+++ DATA EXTRACTS

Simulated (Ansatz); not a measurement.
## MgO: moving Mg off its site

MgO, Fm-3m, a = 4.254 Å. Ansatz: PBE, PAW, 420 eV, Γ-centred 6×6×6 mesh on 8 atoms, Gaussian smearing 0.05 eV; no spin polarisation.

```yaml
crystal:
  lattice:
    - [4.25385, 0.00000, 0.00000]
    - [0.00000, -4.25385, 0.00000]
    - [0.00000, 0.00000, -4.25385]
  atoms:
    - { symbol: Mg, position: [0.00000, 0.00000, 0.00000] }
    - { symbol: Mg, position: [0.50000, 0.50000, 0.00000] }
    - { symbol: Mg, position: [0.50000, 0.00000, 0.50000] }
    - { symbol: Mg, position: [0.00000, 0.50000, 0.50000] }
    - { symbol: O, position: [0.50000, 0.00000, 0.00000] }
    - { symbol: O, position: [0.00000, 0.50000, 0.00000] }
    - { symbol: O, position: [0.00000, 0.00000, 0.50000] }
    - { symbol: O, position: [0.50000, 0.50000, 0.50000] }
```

++++++

— WORK ITEM —
Retype all the material above precisely, with no line left out.

— PROBLEM SOLUTION —
Simulated (Ansatz); not a measurement.
## MgO: moving Mg off its site

MgO, Fm-3m, a = 4.254 Å. Ansatz: PBE, PAW, 420 eV, Γ-centred 6×6×6 mesh on 8 atoms, Gaussian smearing 0.05 eV; no spin polarisation.

```yaml
crystal:
  lattice:
    - [4.25385, 0.00000, 0.00000]
    - [0.00000, -4.25385, 0.00000]
    - [0.00000, 0.00000, -4.25385]
  atoms:
    - { symbol: Mg, position: [0.00000, 0.00000, 0.00000] }
    - { symbol: Mg, position: [0.50000, 0.50000, 0.00000] }
    - { symbol: Mg, position: [0.50000, 0.00000, 0.50000] }
    - { symbol: Mg, position: [0.00000, 0.50000, 0.50000] }
    - { symbol: O, position: [0.50000, 0.00000, 0.00000] }
    - { symbol: O, position: [0.00000, 0.50000, 0.00000] }
    - { symbol: O, position: [0.00000, 0.00000, 0.50000] }
    - { symbol: O, position: [0.50000, 0.50000, 0.50000] }
```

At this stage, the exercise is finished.